• **Action item**
Without skipping anything, transcribe the listing that follows.

• **Data records**
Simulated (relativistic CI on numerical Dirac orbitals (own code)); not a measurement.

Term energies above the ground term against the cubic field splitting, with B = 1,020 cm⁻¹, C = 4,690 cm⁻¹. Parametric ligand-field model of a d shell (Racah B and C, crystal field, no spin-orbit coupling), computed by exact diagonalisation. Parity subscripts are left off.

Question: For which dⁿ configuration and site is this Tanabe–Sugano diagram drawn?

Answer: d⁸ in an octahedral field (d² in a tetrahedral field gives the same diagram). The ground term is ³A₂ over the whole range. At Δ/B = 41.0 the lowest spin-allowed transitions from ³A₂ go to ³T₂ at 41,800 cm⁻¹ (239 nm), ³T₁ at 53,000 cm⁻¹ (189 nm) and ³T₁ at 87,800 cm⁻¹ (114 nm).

• **Result**
Simulated (relativistic CI on numerical Dirac orbitals (own code)); not a measurement.

Term energies above the ground term against the cubic field splitting, with B = 1,020 cm⁻¹, C = 4,690 cm⁻¹. Parametric ligand-field model of a d shell (Racah B and C, crystal field, no spin-orbit coupling), computed by exact diagonalisation. Parity subscripts are left off.

Question: For which dⁿ configuration and site is this Tanabe–Sugano diagram drawn?

Answer: d⁸ in an octahedral field (d² in a tetrahedral field gives the same diagram). The ground term is ³A₂ over the whole range. At Δ/B = 41.0 the lowest spin-allowed transitions from ³A₂ go to ³T₂ at 41,800 cm⁻¹ (239 nm), ³T₁ at 53,000 cm⁻¹ (189 nm) and ³T₁ at 87,800 cm⁻¹ (114 nm).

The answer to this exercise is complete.